WORK TASK
Return the lines below exactly, from the first one through the line that has "Atoms are coloured". Leave out everything after it.

PROVIDED DATA
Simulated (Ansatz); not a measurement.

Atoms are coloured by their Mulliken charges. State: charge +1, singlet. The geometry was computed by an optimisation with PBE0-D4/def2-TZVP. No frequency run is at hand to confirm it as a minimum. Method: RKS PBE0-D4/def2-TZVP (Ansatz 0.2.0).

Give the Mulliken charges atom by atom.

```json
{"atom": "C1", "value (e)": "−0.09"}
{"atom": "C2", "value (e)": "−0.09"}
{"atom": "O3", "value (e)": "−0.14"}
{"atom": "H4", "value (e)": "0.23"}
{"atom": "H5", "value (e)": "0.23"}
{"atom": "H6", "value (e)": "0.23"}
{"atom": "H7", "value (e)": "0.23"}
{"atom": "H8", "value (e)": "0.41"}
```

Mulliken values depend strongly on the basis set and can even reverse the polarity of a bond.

SOLUTION
Simulated (Ansatz); not a measurement.

Atoms are coloured by their Mulliken charges. State: charge +1, singlet. The geometry was computed by an optimisation with PBE0-D4/def2-TZVP. No frequency run is at hand to confirm it as a minimum. Method: RKS PBE0-D4/def2-TZVP (Ansatz 0.2.0).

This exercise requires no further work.